Work instruction | Below this line is a set of entries; quote exactly the lines from the line that contains "The starting structure, seen" to the line that contains "## (2) Input and run", both lines included.

Dataset entries |
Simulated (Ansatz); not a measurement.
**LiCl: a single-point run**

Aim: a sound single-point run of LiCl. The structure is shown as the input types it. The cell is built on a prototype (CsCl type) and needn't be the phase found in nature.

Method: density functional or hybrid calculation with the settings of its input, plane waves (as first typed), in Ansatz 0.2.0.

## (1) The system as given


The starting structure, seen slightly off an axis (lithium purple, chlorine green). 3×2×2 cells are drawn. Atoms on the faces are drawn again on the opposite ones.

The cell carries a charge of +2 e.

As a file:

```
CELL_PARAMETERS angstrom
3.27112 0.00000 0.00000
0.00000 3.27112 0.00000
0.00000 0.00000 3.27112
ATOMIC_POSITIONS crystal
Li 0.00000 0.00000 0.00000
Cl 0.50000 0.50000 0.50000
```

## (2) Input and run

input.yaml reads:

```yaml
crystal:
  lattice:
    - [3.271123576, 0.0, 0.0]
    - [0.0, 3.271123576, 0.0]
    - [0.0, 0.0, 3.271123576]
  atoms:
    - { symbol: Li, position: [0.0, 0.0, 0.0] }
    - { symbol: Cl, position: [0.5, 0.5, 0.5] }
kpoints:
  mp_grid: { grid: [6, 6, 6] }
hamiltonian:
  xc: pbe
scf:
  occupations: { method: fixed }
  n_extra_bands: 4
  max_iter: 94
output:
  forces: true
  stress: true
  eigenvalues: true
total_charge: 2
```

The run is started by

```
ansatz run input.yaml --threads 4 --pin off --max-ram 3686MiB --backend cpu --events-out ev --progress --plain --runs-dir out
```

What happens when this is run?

Problem solution |
The starting structure, seen slightly off an axis (lithium purple, chlorine green). 3×2×2 cells are drawn. Atoms on the faces are drawn again on the opposite ones.

The cell carries a charge of +2 e.

As a file:

```
CELL_PARAMETERS angstrom
3.27112 0.00000 0.00000
0.00000 3.27112 0.00000
0.00000 0.00000 3.27112
ATOMIC_POSITIONS crystal
Li 0.00000 0.00000 0.00000
Cl 0.50000 0.50000 0.50000
```

## (2) Input and run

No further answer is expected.